RECORDED DATA –
====
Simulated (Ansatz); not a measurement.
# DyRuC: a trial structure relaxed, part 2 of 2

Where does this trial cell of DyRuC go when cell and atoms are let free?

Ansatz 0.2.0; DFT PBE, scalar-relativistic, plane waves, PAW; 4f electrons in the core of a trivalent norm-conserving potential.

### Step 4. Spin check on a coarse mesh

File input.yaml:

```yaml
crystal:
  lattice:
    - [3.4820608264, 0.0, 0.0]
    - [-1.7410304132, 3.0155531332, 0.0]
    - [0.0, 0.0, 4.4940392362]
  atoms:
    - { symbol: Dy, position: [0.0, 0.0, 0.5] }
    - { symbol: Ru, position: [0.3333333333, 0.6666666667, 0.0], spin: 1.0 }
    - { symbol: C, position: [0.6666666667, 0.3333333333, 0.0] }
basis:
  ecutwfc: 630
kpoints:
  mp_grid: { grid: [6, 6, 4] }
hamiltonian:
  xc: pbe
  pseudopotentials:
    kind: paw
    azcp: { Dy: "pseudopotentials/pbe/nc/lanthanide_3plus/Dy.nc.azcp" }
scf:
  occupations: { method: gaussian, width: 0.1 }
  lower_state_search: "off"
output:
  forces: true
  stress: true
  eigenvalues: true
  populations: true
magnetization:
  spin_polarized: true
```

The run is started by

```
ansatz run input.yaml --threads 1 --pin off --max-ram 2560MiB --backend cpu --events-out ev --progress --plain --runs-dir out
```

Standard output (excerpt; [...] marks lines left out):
====

WORK TASK –
Starting with the first line of the data above, copy each line exactly until you reach the line with "Where does this"; include that line as well.

EXERCISE RESPONSE –
Simulated (Ansatz); not a measurement.
# DyRuC: a trial structure relaxed, part 2 of 2

Where does this trial cell of DyRuC go when cell and atoms are let free?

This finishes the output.